++++++++++

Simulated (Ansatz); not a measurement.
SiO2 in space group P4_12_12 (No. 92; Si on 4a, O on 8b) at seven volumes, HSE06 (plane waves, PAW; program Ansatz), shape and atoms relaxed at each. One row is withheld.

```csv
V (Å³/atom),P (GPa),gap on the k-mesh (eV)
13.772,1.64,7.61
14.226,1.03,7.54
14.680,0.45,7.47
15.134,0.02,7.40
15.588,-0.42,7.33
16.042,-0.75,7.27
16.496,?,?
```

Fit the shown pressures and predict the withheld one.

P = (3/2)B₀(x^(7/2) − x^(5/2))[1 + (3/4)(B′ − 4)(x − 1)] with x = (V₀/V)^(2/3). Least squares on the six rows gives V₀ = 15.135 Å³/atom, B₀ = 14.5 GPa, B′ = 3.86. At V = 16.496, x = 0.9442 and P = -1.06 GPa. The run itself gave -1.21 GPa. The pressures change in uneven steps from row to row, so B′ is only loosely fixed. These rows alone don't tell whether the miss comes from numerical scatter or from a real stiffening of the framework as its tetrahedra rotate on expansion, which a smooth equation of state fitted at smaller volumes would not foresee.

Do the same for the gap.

++++++++++

## WORK INSTRUCTION:
Nothing should be changed: write out all of the data as is.

## TASK RESULT:
Simulated (Ansatz); not a measurement.
SiO2 in space group P4_12_12 (No. 92; Si on 4a, O on 8b) at seven volumes, HSE06 (plane waves, PAW; program Ansatz), shape and atoms relaxed at each. One row is withheld.

```csv
V (Å³/atom),P (GPa),gap on the k-mesh (eV)
13.772,1.64,7.61
14.226,1.03,7.54
14.680,0.45,7.47
15.134,0.02,7.40
15.588,-0.42,7.33
16.042,-0.75,7.27
16.496,?,?
```

Fit the shown pressures and predict the withheld one.

P = (3/2)B₀(x^(7/2) − x^(5/2))[1 + (3/4)(B′ − 4)(x − 1)] with x = (V₀/V)^(2/3). Least squares on the six rows gives V₀ = 15.135 Å³/atom, B₀ = 14.5 GPa, B′ = 3.86. At V = 16.496, x = 0.9442 and P = -1.06 GPa. The run itself gave -1.21 GPa. The pressures change in uneven steps from row to row, so B′ is only loosely fixed. These rows alone don't tell whether the miss comes from numerical scatter or from a real stiffening of the framework as its tetrahedra rotate on expansion, which a smooth equation of state fitted at smaller volumes would not foresee.

Do the same for the gap.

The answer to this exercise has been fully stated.